Beginning with the first line of the entries below, quote each line until you reach and include the line with "Task: How long".

☆ ☆ ☆
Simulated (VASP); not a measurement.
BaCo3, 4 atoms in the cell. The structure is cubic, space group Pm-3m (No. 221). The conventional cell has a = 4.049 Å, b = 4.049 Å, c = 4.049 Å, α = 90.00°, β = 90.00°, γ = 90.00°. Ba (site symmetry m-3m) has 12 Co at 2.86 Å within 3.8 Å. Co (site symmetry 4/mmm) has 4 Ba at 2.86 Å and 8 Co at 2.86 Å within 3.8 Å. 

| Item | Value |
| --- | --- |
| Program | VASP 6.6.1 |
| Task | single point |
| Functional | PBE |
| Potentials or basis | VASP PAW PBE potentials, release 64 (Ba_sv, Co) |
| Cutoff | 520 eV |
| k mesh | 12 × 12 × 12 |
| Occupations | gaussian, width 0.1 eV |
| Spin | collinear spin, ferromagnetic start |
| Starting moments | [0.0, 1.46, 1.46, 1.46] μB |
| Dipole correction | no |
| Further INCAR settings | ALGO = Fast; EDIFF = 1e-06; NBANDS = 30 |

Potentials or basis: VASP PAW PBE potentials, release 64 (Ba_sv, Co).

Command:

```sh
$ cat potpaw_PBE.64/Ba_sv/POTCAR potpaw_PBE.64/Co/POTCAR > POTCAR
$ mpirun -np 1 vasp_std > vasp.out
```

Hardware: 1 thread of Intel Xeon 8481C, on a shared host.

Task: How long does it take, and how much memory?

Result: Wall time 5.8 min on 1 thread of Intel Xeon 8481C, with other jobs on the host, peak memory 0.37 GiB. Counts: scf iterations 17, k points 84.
☆ ☆ ☆

▶ **RESULT**:
Simulated (VASP); not a measurement.
BaCo3, 4 atoms in the cell. The structure is cubic, space group Pm-3m (No. 221). The conventional cell has a = 4.049 Å, b = 4.049 Å, c = 4.049 Å, α = 90.00°, β = 90.00°, γ = 90.00°. Ba (site symmetry m-3m) has 12 Co at 2.86 Å within 3.8 Å. Co (site symmetry 4/mmm) has 4 Ba at 2.86 Å and 8 Co at 2.86 Å within 3.8 Å. 

| Item | Value |
| --- | --- |
| Program | VASP 6.6.1 |
| Task | single point |
| Functional | PBE |
| Potentials or basis | VASP PAW PBE potentials, release 64 (Ba_sv, Co) |
| Cutoff | 520 eV |
| k mesh | 12 × 12 × 12 |
| Occupations | gaussian, width 0.1 eV |
| Spin | collinear spin, ferromagnetic start |
| Starting moments | [0.0, 1.46, 1.46, 1.46] μB |
| Dipole correction | no |
| Further INCAR settings | ALGO = Fast; EDIFF = 1e-06; NBANDS = 30 |

Potentials or basis: VASP PAW PBE potentials, release 64 (Ba_sv, Co).

Command:

```sh
$ cat potpaw_PBE.64/Ba_sv/POTCAR potpaw_PBE.64/Co/POTCAR > POTCAR
$ mpirun -np 1 vasp_std > vasp.out
```

Hardware: 1 thread of Intel Xeon 8481C, on a shared host.

Task: How long does it take, and how much memory?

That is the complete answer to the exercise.